#### Required action:
Copy the records below exactly as they appear.

****

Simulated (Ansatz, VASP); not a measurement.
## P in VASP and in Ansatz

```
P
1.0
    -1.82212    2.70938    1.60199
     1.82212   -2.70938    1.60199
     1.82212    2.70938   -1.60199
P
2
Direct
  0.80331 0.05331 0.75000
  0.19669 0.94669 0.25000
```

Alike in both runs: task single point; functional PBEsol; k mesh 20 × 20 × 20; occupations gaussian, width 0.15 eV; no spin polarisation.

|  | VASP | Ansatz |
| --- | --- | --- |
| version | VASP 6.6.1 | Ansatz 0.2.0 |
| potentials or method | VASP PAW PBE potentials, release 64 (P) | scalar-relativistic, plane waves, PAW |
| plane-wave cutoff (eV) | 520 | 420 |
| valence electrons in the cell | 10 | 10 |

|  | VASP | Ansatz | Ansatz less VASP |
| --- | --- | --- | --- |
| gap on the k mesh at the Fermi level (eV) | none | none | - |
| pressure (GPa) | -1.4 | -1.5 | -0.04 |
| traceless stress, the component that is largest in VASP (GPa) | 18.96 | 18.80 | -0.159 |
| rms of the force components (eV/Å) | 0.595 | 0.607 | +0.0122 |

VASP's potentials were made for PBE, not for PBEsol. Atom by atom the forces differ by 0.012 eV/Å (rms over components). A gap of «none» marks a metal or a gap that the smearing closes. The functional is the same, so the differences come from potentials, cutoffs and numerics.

****

#### Problem solution:
Simulated (Ansatz, VASP); not a measurement.
## P in VASP and in Ansatz

```
P
1.0
    -1.82212    2.70938    1.60199
     1.82212   -2.70938    1.60199
     1.82212    2.70938   -1.60199
P
2
Direct
  0.80331 0.05331 0.75000
  0.19669 0.94669 0.25000
```

Alike in both runs: task single point; functional PBEsol; k mesh 20 × 20 × 20; occupations gaussian, width 0.15 eV; no spin polarisation.

|  | VASP | Ansatz |
| --- | --- | --- |
| version | VASP 6.6.1 | Ansatz 0.2.0 |
| potentials or method | VASP PAW PBE potentials, release 64 (P) | scalar-relativistic, plane waves, PAW |
| plane-wave cutoff (eV) | 520 | 420 |
| valence electrons in the cell | 10 | 10 |

|  | VASP | Ansatz | Ansatz less VASP |
| --- | --- | --- | --- |
| gap on the k mesh at the Fermi level (eV) | none | none | - |
| pressure (GPa) | -1.4 | -1.5 | -0.04 |
| traceless stress, the component that is largest in VASP (GPa) | 18.96 | 18.80 | -0.159 |
| rms of the force components (eV/Å) | 0.595 | 0.607 | +0.0122 |

VASP's potentials were made for PBE, not for PBEsol. Atom by atom the forces differ by 0.012 eV/Å (rms over components). A gap of «none» marks a metal or a gap that the smearing closes. The functional is the same, so the differences come from potentials, cutoffs and numerics.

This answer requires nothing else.